> **DATA SUPPLIED**:
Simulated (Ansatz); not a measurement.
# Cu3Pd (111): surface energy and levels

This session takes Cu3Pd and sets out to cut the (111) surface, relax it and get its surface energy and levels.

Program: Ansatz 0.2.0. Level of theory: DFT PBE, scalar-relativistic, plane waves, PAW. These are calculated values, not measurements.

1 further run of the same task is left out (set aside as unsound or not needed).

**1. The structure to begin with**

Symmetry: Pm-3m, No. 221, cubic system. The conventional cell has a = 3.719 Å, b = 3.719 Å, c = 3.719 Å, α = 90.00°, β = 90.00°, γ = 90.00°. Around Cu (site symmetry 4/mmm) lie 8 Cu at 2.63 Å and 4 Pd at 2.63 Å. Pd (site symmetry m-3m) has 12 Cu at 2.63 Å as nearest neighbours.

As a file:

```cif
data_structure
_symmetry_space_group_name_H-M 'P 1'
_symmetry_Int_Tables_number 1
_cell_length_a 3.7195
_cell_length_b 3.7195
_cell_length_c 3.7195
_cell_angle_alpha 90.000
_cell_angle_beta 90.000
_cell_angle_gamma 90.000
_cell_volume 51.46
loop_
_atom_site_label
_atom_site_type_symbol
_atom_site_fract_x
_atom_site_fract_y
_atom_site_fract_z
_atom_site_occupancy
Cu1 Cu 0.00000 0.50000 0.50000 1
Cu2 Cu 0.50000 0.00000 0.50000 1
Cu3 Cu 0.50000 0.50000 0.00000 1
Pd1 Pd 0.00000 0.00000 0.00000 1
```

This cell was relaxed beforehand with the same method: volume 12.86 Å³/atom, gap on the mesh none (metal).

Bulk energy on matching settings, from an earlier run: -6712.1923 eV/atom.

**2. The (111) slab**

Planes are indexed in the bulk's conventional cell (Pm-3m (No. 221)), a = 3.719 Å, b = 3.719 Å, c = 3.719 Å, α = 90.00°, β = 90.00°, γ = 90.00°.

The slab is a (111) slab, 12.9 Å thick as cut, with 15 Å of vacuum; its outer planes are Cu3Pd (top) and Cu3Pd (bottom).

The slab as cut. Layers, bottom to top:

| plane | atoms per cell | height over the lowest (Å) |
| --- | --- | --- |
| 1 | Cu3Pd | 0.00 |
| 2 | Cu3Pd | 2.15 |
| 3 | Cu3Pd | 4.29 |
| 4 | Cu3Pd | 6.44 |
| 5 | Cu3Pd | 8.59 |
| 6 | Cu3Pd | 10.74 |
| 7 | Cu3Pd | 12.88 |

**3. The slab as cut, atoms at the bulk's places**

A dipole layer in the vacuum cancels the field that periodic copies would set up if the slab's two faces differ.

> **WORK ITEM**:
Transcribe exactly, and only, the lines from the opening line of the records through the line containing "to begin with**".

> **TASK RESULT**:
Simulated (Ansatz); not a measurement.
# Cu3Pd (111): surface energy and levels

This session takes Cu3Pd and sets out to cut the (111) surface, relax it and get its surface energy and levels.

Program: Ansatz 0.2.0. Level of theory: DFT PBE, scalar-relativistic, plane waves, PAW. These are calculated values, not measurements.

1 further run of the same task is left out (set aside as unsound or not needed).

**1. The structure to begin with**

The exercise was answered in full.